> [RECORD SET]
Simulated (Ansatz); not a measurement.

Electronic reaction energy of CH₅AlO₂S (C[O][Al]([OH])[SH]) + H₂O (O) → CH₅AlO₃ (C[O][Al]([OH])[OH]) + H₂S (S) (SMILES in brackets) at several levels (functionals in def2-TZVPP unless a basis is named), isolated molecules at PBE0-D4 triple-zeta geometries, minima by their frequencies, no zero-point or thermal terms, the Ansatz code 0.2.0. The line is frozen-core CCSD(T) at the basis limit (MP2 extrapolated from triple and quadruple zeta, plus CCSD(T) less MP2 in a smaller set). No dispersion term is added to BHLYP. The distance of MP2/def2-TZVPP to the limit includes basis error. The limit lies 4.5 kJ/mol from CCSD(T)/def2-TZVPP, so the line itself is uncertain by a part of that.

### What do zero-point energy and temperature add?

> [WORK ITEM]
Copy the listing word for word, leaving nothing out.

> [TASK SOLUTION]
Simulated (Ansatz); not a measurement.

Electronic reaction energy of CH₅AlO₂S (C[O][Al]([OH])[SH]) + H₂O (O) → CH₅AlO₃ (C[O][Al]([OH])[OH]) + H₂S (S) (SMILES in brackets) at several levels (functionals in def2-TZVPP unless a basis is named), isolated molecules at PBE0-D4 triple-zeta geometries, minima by their frequencies, no zero-point or thermal terms, the Ansatz code 0.2.0. The line is frozen-core CCSD(T) at the basis limit (MP2 extrapolated from triple and quadruple zeta, plus CCSD(T) less MP2 in a smaller set). No dispersion term is added to BHLYP. The distance of MP2/def2-TZVPP to the limit includes basis error. The limit lies 4.5 kJ/mol from CCSD(T)/def2-TZVPP, so the line itself is uncertain by a part of that.

### What do zero-point energy and temperature add?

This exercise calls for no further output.